===

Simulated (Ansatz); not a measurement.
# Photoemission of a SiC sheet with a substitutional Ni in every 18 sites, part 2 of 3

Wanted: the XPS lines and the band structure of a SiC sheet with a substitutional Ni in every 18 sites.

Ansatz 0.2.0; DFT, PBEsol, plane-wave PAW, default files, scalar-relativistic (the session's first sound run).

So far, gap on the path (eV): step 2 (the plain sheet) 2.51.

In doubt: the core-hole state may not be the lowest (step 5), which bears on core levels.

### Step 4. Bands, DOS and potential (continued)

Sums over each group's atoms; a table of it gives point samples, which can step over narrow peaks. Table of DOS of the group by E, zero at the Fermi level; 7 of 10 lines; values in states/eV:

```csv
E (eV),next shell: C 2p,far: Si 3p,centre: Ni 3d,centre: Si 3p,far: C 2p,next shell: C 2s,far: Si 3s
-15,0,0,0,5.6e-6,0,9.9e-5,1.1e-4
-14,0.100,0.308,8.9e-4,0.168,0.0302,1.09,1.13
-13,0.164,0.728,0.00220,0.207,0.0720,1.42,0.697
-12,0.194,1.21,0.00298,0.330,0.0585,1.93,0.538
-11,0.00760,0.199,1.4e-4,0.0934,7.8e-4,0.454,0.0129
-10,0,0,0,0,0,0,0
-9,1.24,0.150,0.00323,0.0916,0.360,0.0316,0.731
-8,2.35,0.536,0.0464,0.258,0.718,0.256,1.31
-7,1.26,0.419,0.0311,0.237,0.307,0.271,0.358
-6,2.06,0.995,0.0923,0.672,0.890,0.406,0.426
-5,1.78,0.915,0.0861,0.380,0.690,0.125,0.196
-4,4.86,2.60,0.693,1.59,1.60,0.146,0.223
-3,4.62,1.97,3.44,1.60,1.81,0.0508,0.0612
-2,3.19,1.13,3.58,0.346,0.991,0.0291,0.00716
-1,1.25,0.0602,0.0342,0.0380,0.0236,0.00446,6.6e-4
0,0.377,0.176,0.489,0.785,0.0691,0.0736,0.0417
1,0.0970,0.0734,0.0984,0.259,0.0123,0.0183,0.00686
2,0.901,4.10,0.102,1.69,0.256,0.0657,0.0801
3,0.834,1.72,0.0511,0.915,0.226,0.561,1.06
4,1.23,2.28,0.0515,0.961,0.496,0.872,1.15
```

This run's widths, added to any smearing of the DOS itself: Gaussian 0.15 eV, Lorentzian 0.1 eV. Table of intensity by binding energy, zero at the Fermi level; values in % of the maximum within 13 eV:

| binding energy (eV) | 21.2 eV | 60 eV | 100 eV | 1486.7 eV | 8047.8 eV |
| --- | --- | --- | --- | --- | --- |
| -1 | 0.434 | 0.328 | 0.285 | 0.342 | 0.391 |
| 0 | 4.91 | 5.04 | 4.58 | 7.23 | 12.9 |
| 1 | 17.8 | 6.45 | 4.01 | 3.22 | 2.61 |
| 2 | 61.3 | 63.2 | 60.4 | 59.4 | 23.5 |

===

Set down exactly the lines from the opening line of the material through the line in which "### Step 4." occurs, both included, and no other lines.

Simulated (Ansatz); not a measurement.
# Photoemission of a SiC sheet with a substitutional Ni in every 18 sites, part 2 of 3

Wanted: the XPS lines and the band structure of a SiC sheet with a substitutional Ni in every 18 sites.

Ansatz 0.2.0; DFT, PBEsol, plane-wave PAW, default files, scalar-relativistic (the session's first sound run).

So far, gap on the path (eV): step 2 (the plain sheet) 2.51.

In doubt: the core-hole state may not be the lowest (step 5), which bears on core levels.

### Step 4. Bands, DOS and potential (continued)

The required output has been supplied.